EXERCISE
Start to finish, repeat the records exactly.

- Opening Delimiter -

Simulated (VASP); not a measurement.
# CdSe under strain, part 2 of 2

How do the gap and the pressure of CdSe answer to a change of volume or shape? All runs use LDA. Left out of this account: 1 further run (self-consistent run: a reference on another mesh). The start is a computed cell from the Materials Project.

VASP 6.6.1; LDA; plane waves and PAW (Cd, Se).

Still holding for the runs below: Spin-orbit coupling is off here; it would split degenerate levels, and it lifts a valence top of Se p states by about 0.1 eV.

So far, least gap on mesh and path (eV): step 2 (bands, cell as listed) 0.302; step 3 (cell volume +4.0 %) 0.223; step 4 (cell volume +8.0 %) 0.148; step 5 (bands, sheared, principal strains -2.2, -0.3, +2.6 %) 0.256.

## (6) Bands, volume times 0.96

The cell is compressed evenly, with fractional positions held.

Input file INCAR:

- Closing Delimiter -

YOUR SOLUTION
Simulated (VASP); not a measurement.
# CdSe under strain, part 2 of 2

How do the gap and the pressure of CdSe answer to a change of volume or shape? All runs use LDA. Left out of this account: 1 further run (self-consistent run: a reference on another mesh). The start is a computed cell from the Materials Project.

VASP 6.6.1; LDA; plane waves and PAW (Cd, Se).

Still holding for the runs below: Spin-orbit coupling is off here; it would split degenerate levels, and it lifts a valence top of Se p states by about 0.1 eV.

So far, least gap on mesh and path (eV): step 2 (bands, cell as listed) 0.302; step 3 (cell volume +4.0 %) 0.223; step 4 (cell volume +8.0 %) 0.148; step 5 (bands, sheared, principal strains -2.2, -0.3, +2.6 %) 0.256.

## (6) Bands, volume times 0.96

The cell is compressed evenly, with fractional positions held.

Input file INCAR:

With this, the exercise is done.